> **Exercise**
Lines from the top of the entries through the line that has "Bulk gaps (eV;" must be duplicated exactly, and no others.

• • • • •

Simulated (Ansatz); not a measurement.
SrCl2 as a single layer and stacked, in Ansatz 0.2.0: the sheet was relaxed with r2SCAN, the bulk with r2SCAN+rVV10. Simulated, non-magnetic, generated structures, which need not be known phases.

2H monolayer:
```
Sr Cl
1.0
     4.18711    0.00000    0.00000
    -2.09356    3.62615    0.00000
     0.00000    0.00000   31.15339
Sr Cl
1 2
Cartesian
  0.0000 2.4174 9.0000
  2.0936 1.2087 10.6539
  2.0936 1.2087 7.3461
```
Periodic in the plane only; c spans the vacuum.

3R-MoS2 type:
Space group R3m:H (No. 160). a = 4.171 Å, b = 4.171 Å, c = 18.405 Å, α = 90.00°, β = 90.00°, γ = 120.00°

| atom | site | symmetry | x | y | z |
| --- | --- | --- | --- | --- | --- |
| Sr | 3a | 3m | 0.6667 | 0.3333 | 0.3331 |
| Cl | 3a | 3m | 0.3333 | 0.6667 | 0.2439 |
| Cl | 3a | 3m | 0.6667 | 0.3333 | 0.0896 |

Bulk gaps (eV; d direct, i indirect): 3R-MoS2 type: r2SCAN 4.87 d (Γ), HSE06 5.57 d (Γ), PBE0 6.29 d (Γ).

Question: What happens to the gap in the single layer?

• • • • •

> **Written response**
Simulated (Ansatz); not a measurement.
SrCl2 as a single layer and stacked, in Ansatz 0.2.0: the sheet was relaxed with r2SCAN, the bulk with r2SCAN+rVV10. Simulated, non-magnetic, generated structures, which need not be known phases.

2H monolayer:
```
Sr Cl
1.0
     4.18711    0.00000    0.00000
    -2.09356    3.62615    0.00000
     0.00000    0.00000   31.15339
Sr Cl
1 2
Cartesian
  0.0000 2.4174 9.0000
  2.0936 1.2087 10.6539
  2.0936 1.2087 7.3461
```
Periodic in the plane only; c spans the vacuum.

3R-MoS2 type:
Space group R3m:H (No. 160). a = 4.171 Å, b = 4.171 Å, c = 18.405 Å, α = 90.00°, β = 90.00°, γ = 120.00°

| atom | site | symmetry | x | y | z |
| --- | --- | --- | --- | --- | --- |
| Sr | 3a | 3m | 0.6667 | 0.3333 | 0.3331 |
| Cl | 3a | 3m | 0.3333 | 0.6667 | 0.2439 |
| Cl | 3a | 3m | 0.6667 | 0.3333 | 0.0896 |

Bulk gaps (eV; d direct, i indirect): 3R-MoS2 type: r2SCAN 4.87 d (Γ), HSE06 5.57 d (Γ), PBE0 6.29 d (Γ).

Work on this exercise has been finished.